▶ **Work request**:
Copy word for word the lines from the start of the records through the line that contains "2.67 | -6.0 |", both included.

++++ Dataset ++++

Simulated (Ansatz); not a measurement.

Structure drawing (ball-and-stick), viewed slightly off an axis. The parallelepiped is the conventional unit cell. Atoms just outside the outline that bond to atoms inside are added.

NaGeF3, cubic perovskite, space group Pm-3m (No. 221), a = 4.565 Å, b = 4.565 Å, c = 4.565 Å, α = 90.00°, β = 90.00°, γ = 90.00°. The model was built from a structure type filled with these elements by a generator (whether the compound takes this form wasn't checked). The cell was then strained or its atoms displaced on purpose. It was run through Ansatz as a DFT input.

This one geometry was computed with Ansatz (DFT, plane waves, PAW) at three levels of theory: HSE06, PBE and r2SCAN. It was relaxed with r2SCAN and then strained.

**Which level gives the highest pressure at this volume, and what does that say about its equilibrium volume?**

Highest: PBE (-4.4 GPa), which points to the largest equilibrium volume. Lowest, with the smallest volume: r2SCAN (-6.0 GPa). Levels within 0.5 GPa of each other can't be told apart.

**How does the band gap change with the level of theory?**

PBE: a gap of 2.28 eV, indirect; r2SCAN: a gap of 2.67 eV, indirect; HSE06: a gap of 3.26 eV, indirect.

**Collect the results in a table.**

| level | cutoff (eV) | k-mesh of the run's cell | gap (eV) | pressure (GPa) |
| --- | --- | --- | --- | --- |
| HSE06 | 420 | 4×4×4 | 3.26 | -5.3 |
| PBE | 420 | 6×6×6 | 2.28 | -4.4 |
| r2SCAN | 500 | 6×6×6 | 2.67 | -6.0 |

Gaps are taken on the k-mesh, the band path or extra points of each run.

++++

▶ **Response box**:
Simulated (Ansatz); not a measurement.

Structure drawing (ball-and-stick), viewed slightly off an axis. The parallelepiped is the conventional unit cell. Atoms just outside the outline that bond to atoms inside are added.

NaGeF3, cubic perovskite, space group Pm-3m (No. 221), a = 4.565 Å, b = 4.565 Å, c = 4.565 Å, α = 90.00°, β = 90.00°, γ = 90.00°. The model was built from a structure type filled with these elements by a generator (whether the compound takes this form wasn't checked). The cell was then strained or its atoms displaced on purpose. It was run through Ansatz as a DFT input.

This one geometry was computed with Ansatz (DFT, plane waves, PAW) at three levels of theory: HSE06, PBE and r2SCAN. It was relaxed with r2SCAN and then strained.

**Which level gives the highest pressure at this volume, and what does that say about its equilibrium volume?**

Highest: PBE (-4.4 GPa), which points to the largest equilibrium volume. Lowest, with the smallest volume: r2SCAN (-6.0 GPa). Levels within 0.5 GPa of each other can't be told apart.

**How does the band gap change with the level of theory?**

PBE: a gap of 2.28 eV, indirect; r2SCAN: a gap of 2.67 eV, indirect; HSE06: a gap of 3.26 eV, indirect.

**Collect the results in a table.**

| level | cutoff (eV) | k-mesh of the run's cell | gap (eV) | pressure (GPa) |
| --- | --- | --- | --- | --- |
| HSE06 | 420 | 4×4×4 | 3.26 | -5.3 |
| PBE | 420 | 6×6×6 | 2.28 | -4.4 |
| r2SCAN | 500 | 6×6×6 | 2.67 | -6.0 |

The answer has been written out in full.